Requirement :: Copy out every record that follows, word for word.

Recorded information ::
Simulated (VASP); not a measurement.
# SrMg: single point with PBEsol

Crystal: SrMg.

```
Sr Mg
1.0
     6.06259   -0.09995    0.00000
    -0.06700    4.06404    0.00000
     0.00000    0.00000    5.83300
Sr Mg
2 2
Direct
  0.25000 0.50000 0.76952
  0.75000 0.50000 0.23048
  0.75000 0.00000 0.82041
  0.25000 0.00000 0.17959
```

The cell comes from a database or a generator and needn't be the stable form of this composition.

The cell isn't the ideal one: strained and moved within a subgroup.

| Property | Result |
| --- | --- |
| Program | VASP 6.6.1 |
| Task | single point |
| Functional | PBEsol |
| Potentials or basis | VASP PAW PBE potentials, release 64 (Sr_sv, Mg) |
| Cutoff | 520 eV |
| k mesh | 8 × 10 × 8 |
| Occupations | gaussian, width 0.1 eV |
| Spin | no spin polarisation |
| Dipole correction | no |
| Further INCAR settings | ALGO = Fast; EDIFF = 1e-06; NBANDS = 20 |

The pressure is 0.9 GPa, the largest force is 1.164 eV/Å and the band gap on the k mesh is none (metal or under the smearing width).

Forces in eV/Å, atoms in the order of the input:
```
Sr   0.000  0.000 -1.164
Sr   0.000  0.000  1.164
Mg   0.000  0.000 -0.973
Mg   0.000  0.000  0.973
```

Answer area ::
Simulated (VASP); not a measurement.
# SrMg: single point with PBEsol

Crystal: SrMg.

```
Sr Mg
1.0
     6.06259   -0.09995    0.00000
    -0.06700    4.06404    0.00000
     0.00000    0.00000    5.83300
Sr Mg
2 2
Direct
  0.25000 0.50000 0.76952
  0.75000 0.50000 0.23048
  0.75000 0.00000 0.82041
  0.25000 0.00000 0.17959
```

The cell comes from a database or a generator and needn't be the stable form of this composition.

The cell isn't the ideal one: strained and moved within a subgroup.

| Property | Result |
| --- | --- |
| Program | VASP 6.6.1 |
| Task | single point |
| Functional | PBEsol |
| Potentials or basis | VASP PAW PBE potentials, release 64 (Sr_sv, Mg) |
| Cutoff | 520 eV |
| k mesh | 8 × 10 × 8 |
| Occupations | gaussian, width 0.1 eV |
| Spin | no spin polarisation |
| Dipole correction | no |
| Further INCAR settings | ALGO = Fast; EDIFF = 1e-06; NBANDS = 20 |

The pressure is 0.9 GPa, the largest force is 1.164 eV/Å and the band gap on the k mesh is none (metal or under the smearing width).

Forces in eV/Å, atoms in the order of the input:
```
Sr   0.000  0.000 -1.164
Sr   0.000  0.000  1.164
Mg   0.000  0.000 -0.973
Mg   0.000  0.000  0.973
```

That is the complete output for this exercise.